──────── DATA UNDER STUDY
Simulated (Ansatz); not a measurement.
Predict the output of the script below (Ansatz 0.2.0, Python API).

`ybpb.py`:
────────────────

=== BRIEF ===
Reproduce the listing above in full, word for word.

=== TASK OUTPUT ===
Simulated (Ansatz); not a measurement.
Predict the output of the script below (Ansatz 0.2.0, Python API).

`ybpb.py`:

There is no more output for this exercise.